##### Information provided #####

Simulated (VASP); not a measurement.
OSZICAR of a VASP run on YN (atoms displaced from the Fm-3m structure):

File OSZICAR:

#####

**Action item:**
All of the entries above need to be printed again exactly.

**Exercise result:**
Simulated (VASP); not a measurement.
OSZICAR of a VASP run on YN (atoms displaced from the Fm-3m structure):

File OSZICAR:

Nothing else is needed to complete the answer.